> _EXERCISE DATA_:
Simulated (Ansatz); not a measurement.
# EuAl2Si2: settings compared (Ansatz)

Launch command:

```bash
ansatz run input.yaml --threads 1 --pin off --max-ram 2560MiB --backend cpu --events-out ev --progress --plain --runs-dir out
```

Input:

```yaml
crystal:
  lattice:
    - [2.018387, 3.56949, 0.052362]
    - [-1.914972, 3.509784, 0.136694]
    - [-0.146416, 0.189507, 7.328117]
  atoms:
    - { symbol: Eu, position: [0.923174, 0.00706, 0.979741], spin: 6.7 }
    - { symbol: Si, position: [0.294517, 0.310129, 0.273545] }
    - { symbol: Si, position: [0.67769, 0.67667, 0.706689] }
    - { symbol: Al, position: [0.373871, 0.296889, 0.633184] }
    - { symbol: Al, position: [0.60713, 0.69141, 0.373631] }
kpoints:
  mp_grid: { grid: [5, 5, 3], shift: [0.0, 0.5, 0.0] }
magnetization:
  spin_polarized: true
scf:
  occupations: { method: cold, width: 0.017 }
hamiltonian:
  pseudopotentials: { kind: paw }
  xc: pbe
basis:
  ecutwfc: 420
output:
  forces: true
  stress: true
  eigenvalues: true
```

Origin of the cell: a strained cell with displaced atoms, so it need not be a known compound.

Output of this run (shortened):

> _EXERCISE_: Each line from the top of the material above, through the one that contains "Origin of the", should be restated word for word.

> _EXERCISE OUTPUT_:
Simulated (Ansatz); not a measurement.
# EuAl2Si2: settings compared (Ansatz)

Launch command:

```bash
ansatz run input.yaml --threads 1 --pin off --max-ram 2560MiB --backend cpu --events-out ev --progress --plain --runs-dir out
```

Input:

```yaml
crystal:
  lattice:
    - [2.018387, 3.56949, 0.052362]
    - [-1.914972, 3.509784, 0.136694]
    - [-0.146416, 0.189507, 7.328117]
  atoms:
    - { symbol: Eu, position: [0.923174, 0.00706, 0.979741], spin: 6.7 }
    - { symbol: Si, position: [0.294517, 0.310129, 0.273545] }
    - { symbol: Si, position: [0.67769, 0.67667, 0.706689] }
    - { symbol: Al, position: [0.373871, 0.296889, 0.633184] }
    - { symbol: Al, position: [0.60713, 0.69141, 0.373631] }
kpoints:
  mp_grid: { grid: [5, 5, 3], shift: [0.0, 0.5, 0.0] }
magnetization:
  spin_polarized: true
scf:
  occupations: { method: cold, width: 0.017 }
hamiltonian:
  pseudopotentials: { kind: paw }
  xc: pbe
basis:
  ecutwfc: 420
output:
  forces: true
  stress: true
  eigenvalues: true
```

Origin of the cell: a strained cell with displaced atoms, so it need not be a known compound.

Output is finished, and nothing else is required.